Work task:
The expected output is every entry, copied exactly.

┌─ Record set

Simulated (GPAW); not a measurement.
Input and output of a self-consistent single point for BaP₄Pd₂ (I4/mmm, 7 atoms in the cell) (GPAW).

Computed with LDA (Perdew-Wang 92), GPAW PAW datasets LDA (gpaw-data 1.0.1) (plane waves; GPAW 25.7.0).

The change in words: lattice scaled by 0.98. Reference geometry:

└─

Written solution:
Simulated (GPAW); not a measurement.
Input and output of a self-consistent single point for BaP₄Pd₂ (I4/mmm, 7 atoms in the cell) (GPAW).

Computed with LDA (Perdew-Wang 92), GPAW PAW datasets LDA (gpaw-data 1.0.1) (plane waves; GPAW 25.7.0).

The change in words: lattice scaled by 0.98. Reference geometry:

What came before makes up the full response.